**WORK REQUEST**
Exactly as written, transcribe the data that follows.

<<<<
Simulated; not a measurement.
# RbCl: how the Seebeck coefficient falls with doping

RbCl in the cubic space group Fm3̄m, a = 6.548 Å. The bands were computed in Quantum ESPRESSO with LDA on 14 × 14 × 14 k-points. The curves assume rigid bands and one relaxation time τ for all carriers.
>>>>

**WRITTEN RESPONSE**
Simulated; not a measurement.
# RbCl: how the Seebeck coefficient falls with doping

RbCl in the cubic space group Fm3̄m, a = 6.548 Å. The bands were computed in Quantum ESPRESSO with LDA on 14 × 14 × 14 k-points. The curves assume rigid bands and one relaxation time τ for all carriers.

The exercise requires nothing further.